LISTED RECORDS.
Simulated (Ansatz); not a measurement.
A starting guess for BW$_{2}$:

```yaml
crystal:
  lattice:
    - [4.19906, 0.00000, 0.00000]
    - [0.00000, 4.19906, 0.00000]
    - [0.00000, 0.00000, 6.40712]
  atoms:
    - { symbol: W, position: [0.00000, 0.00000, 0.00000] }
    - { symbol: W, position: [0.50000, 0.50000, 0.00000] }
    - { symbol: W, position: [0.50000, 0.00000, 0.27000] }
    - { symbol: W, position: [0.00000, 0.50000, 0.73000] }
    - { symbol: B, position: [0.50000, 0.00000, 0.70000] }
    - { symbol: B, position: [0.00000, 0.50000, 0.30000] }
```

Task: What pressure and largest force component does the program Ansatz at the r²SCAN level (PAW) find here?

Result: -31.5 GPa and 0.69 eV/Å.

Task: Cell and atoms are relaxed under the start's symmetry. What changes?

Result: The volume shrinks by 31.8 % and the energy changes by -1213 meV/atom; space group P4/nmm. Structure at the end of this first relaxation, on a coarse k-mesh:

EXERCISE.
Transcribe verbatim. Cover the lines from the first line of the entries above to the line containing "Task: Cell and", inclusive.

ANSWER SPACE.
Simulated (Ansatz); not a measurement.
A starting guess for BW$_{2}$:

```yaml
crystal:
  lattice:
    - [4.19906, 0.00000, 0.00000]
    - [0.00000, 4.19906, 0.00000]
    - [0.00000, 0.00000, 6.40712]
  atoms:
    - { symbol: W, position: [0.00000, 0.00000, 0.00000] }
    - { symbol: W, position: [0.50000, 0.50000, 0.00000] }
    - { symbol: W, position: [0.50000, 0.00000, 0.27000] }
    - { symbol: W, position: [0.00000, 0.50000, 0.73000] }
    - { symbol: B, position: [0.50000, 0.00000, 0.70000] }
    - { symbol: B, position: [0.00000, 0.50000, 0.30000] }
```

Task: What pressure and largest force component does the program Ansatz at the r²SCAN level (PAW) find here?

Result: -31.5 GPa and 0.69 eV/Å.

Task: Cell and atoms are relaxed under the start's symmetry. What changes?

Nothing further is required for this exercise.